*Information provided*:
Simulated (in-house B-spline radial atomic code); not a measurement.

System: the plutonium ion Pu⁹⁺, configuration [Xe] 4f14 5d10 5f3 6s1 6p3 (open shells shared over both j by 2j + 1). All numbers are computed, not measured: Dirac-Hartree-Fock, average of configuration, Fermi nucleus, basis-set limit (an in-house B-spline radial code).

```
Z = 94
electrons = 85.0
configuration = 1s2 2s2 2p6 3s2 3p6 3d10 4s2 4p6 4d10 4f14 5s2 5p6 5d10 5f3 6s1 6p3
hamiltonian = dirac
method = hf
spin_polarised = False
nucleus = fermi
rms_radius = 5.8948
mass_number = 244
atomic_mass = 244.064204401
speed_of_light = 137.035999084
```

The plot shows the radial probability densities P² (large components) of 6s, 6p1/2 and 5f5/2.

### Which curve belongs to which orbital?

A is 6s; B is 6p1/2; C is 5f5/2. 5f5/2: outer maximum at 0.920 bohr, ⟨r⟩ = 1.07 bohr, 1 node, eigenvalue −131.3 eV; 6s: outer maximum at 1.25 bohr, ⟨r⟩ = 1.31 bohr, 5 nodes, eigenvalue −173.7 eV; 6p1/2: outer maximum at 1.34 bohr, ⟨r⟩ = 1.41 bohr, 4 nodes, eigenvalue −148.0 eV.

*Work item*: Given the records above, reproduce precisely and only the lines between the line holding "The plot shows" and the line holding "### Which curve belongs to which orbital?", inclusive.

*Answer section*:
The plot shows the radial probability densities P² (large components) of 6s, 6p1/2 and 5f5/2.

### Which curve belongs to which orbital?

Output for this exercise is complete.